• _Activity_:
The whole of the data, every line, should come back exactly the same.

• _Entries provided_:
┏━━
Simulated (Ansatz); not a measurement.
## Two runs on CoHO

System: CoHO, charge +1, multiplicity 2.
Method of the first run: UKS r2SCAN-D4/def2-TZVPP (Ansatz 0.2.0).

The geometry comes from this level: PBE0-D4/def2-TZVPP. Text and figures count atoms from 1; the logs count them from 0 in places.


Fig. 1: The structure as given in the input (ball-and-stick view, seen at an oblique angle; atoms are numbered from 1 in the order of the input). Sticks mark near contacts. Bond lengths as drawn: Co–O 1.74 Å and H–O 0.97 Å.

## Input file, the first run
┗━━

• _Solution_:
Simulated (Ansatz); not a measurement.
## Two runs on CoHO

System: CoHO, charge +1, multiplicity 2.
Method of the first run: UKS r2SCAN-D4/def2-TZVPP (Ansatz 0.2.0).

The geometry comes from this level: PBE0-D4/def2-TZVPP. Text and figures count atoms from 1; the logs count them from 0 in places.


Fig. 1: The structure as given in the input (ball-and-stick view, seen at an oblique angle; atoms are numbered from 1 in the order of the input). Sticks mark near contacts. Bond lengths as drawn: Co–O 1.74 Å and H–O 0.97 Å.

## Input file, the first run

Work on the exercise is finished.